→ Data excerpts
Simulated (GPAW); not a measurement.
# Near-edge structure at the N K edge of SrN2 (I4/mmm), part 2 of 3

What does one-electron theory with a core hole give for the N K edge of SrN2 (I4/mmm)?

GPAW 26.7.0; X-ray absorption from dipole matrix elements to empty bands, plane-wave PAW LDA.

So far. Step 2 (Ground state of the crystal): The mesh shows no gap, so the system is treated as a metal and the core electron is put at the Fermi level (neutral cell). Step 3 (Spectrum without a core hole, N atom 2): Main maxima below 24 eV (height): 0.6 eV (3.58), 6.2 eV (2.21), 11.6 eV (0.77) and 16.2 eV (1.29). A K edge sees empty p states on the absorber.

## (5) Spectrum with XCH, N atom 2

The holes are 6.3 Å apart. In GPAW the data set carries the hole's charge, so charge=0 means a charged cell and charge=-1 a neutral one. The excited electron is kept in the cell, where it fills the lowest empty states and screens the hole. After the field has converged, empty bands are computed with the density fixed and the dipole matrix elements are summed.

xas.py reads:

→ Work request
Repeat the entries above exactly, beginning at their first line and ending with the line that contains "GPAW 26.7.0; X-ray", with nothing added.

→ Answer space
Simulated (GPAW); not a measurement.
# Near-edge structure at the N K edge of SrN2 (I4/mmm), part 2 of 3

What does one-electron theory with a core hole give for the N K edge of SrN2 (I4/mmm)?

GPAW 26.7.0; X-ray absorption from dipole matrix elements to empty bands, plane-wave PAW LDA.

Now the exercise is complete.